**Assigned task:**
Extract exactly those lines that lie between the start of the material and the line with "What dipole does", including both boundary lines and no others.

**Information shown:**
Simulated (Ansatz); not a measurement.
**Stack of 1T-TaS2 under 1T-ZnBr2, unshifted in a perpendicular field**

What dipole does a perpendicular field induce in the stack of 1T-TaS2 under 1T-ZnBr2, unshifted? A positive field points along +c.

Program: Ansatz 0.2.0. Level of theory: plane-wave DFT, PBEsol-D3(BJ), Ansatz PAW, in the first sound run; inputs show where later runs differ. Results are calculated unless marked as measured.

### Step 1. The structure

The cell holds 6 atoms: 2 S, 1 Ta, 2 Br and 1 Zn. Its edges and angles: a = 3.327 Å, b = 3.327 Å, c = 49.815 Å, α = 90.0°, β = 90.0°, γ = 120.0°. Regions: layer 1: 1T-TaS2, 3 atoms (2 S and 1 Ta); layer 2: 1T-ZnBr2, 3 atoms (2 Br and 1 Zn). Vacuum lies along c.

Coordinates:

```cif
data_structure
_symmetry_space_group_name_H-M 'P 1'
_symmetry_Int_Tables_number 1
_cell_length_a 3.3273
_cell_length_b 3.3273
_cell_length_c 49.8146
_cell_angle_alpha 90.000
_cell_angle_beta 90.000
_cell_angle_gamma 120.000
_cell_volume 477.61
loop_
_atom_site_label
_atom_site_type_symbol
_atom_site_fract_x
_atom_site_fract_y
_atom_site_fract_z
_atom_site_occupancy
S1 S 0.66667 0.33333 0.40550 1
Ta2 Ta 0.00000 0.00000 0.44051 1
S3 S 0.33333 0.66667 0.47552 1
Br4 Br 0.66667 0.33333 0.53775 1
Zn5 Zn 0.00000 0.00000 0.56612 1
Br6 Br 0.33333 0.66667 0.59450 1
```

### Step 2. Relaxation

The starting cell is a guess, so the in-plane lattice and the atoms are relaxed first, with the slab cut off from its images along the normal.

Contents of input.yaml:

**Task response:**
Simulated (Ansatz); not a measurement.
**Stack of 1T-TaS2 under 1T-ZnBr2, unshifted in a perpendicular field**

What dipole does a perpendicular field induce in the stack of 1T-TaS2 under 1T-ZnBr2, unshifted? A positive field points along +c.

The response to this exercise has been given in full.